Each entry, in full: reproduce it exactly.

Start of INFORMATION SHOWN
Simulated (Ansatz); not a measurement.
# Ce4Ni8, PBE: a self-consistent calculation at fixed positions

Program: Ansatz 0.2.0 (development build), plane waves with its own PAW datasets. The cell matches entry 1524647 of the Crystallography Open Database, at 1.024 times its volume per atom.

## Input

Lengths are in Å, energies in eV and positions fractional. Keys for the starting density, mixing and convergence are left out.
End of INFORMATION SHOWN

• [RESPONSE BOX]:
Simulated (Ansatz); not a measurement.
# Ce4Ni8, PBE: a self-consistent calculation at fixed positions

Program: Ansatz 0.2.0 (development build), plane waves with its own PAW datasets. The cell matches entry 1524647 of the Crystallography Open Database, at 1.024 times its volume per atom.

## Input

Lengths are in Å, energies in eV and positions fractional. Keys for the starting density, mixing and convergence are left out.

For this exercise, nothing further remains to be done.